WORK ITEM —
Reproduce the listing verbatim through the line with "Sc on SiO₂**".

Segment Start: RAW DATA

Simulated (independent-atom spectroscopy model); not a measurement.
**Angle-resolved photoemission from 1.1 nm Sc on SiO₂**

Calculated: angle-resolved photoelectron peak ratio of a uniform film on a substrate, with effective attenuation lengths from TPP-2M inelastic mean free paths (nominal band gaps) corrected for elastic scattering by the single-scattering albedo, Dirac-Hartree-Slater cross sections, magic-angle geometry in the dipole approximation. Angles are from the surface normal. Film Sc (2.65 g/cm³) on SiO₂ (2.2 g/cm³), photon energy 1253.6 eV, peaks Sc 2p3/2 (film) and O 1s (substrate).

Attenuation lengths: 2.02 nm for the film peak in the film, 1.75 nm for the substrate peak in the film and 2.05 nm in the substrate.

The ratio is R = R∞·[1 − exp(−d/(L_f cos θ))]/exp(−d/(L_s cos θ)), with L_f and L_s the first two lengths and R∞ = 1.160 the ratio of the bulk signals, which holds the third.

Segment End: RAW DATA

RESPONSE AREA —
Simulated (independent-atom spectroscopy model); not a measurement.
**Angle-resolved photoemission from 1.1 nm Sc on SiO₂**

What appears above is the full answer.